START Source data
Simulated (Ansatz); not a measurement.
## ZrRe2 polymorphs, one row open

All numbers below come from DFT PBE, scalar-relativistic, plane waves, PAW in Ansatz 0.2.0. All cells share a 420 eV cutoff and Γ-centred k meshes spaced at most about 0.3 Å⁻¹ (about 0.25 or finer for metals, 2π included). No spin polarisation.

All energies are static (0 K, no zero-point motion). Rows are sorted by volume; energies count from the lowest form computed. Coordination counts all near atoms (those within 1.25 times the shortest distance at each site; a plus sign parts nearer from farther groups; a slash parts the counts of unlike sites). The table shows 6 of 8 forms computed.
END Source data

## Work instruction:
Repeat the records. Match them exactly.

## Your response:
Simulated (Ansatz); not a measurement.
## ZrRe2 polymorphs, one row open

All numbers below come from DFT PBE, scalar-relativistic, plane waves, PAW in Ansatz 0.2.0. All cells share a 420 eV cutoff and Γ-centred k meshes spaced at most about 0.3 Å⁻¹ (about 0.25 or finer for metals, 2π included). No spin polarisation.

All energies are static (0 K, no zero-point motion). Rows are sorted by volume; energies count from the lowest form computed. Coordination counts all near atoms (those within 1.25 times the shortest distance at each site; a plus sign parts nearer from farther groups; a slash parts the counts of unlike sites). The table shows 6 of 8 forms computed.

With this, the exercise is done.